== Information provided ==

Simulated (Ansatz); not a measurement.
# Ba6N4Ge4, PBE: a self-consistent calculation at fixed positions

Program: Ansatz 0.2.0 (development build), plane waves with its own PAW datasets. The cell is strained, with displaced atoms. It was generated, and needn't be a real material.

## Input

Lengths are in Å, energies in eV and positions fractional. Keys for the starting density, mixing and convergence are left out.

===

== Requirement ==
Please give back the records exactly as written, beginning at the first line and including the line that holds "Program: Ansatz 0.2.0" as the last.

== Result ==
Simulated (Ansatz); not a measurement.
# Ba6N4Ge4, PBE: a self-consistent calculation at fixed positions

Program: Ansatz 0.2.0 (development build), plane waves with its own PAW datasets. The cell is strained, with displaced atoms. It was generated, and needn't be a real material.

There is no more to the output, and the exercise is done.